• Record set:
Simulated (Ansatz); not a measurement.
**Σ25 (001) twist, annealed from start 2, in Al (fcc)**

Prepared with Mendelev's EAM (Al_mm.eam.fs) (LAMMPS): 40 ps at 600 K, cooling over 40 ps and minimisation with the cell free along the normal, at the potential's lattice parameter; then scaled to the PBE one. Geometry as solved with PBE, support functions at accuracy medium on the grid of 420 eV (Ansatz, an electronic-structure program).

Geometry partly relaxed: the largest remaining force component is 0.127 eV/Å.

• Task item:
Each record must be restated word for word, including the last line.

• Answer area:
Simulated (Ansatz); not a measurement.
**Σ25 (001) twist, annealed from start 2, in Al (fcc)**

Prepared with Mendelev's EAM (Al_mm.eam.fs) (LAMMPS): 40 ps at 600 K, cooling over 40 ps and minimisation with the cell free along the normal, at the potential's lattice parameter; then scaled to the PBE one. Geometry as solved with PBE, support functions at accuracy medium on the grid of 420 eV (Ansatz, an electronic-structure program).

Geometry partly relaxed: the largest remaining force component is 0.127 eV/Å.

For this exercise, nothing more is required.